● WORK REQUEST
Word for word, restate the lines from the start of the data down to the line with "## Step 2: Single point, PBE+D3(BJ)", both included.

LISTED RECORDS Start Marker

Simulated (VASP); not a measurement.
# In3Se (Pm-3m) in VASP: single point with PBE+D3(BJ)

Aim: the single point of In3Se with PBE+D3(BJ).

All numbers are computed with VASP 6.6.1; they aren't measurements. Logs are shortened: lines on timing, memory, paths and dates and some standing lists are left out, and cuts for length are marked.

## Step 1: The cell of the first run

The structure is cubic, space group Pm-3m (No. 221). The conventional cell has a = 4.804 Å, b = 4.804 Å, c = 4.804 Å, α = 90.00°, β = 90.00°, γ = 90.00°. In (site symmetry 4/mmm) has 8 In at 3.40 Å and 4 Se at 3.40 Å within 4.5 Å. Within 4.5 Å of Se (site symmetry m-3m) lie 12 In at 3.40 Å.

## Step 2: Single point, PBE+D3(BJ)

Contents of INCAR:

LISTED RECORDS End Marker

● TASK RESULT
Simulated (VASP); not a measurement.
# In3Se (Pm-3m) in VASP: single point with PBE+D3(BJ)

Aim: the single point of In3Se with PBE+D3(BJ).

All numbers are computed with VASP 6.6.1; they aren't measurements. Logs are shortened: lines on timing, memory, paths and dates and some standing lists are left out, and cuts for length are marked.

## Step 1: The cell of the first run

The structure is cubic, space group Pm-3m (No. 221). The conventional cell has a = 4.804 Å, b = 4.804 Å, c = 4.804 Å, α = 90.00°, β = 90.00°, γ = 90.00°. In (site symmetry 4/mmm) has 8 In at 3.40 Å and 4 Se at 3.40 Å within 4.5 Å. Within 4.5 Å of Se (site symmetry m-3m) lie 12 In at 3.40 Å.

## Step 2: Single point, PBE+D3(BJ)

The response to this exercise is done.